§ Activity
Return the full listing, so that each line matches the original exactly.

§ Data under study
***
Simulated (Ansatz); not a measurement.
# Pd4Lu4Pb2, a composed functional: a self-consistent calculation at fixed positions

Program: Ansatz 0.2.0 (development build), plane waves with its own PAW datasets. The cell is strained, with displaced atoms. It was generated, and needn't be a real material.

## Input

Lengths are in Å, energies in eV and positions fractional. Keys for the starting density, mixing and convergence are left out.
***

§ Response box
Simulated (Ansatz); not a measurement.
# Pd4Lu4Pb2, a composed functional: a self-consistent calculation at fixed positions

Program: Ansatz 0.2.0 (development build), plane waves with its own PAW datasets. The cell is strained, with displaced atoms. It was generated, and needn't be a real material.

## Input

Lengths are in Å, energies in eV and positions fractional. Keys for the starting density, mixing and convergence are left out.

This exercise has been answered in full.